▸ Work instruction
Reproduce the listing that follows, unchanged and complete.

[[ Data under study, beginning ]]

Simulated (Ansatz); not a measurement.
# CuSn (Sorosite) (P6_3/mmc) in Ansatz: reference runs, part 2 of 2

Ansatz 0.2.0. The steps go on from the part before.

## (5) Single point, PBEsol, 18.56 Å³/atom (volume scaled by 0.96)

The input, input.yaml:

[[ Data under study, end ]]

▸ Answer area
Simulated (Ansatz); not a measurement.
# CuSn (Sorosite) (P6_3/mmc) in Ansatz: reference runs, part 2 of 2

Ansatz 0.2.0. The steps go on from the part before.

## (5) Single point, PBEsol, 18.56 Å³/atom (volume scaled by 0.96)

The input, input.yaml:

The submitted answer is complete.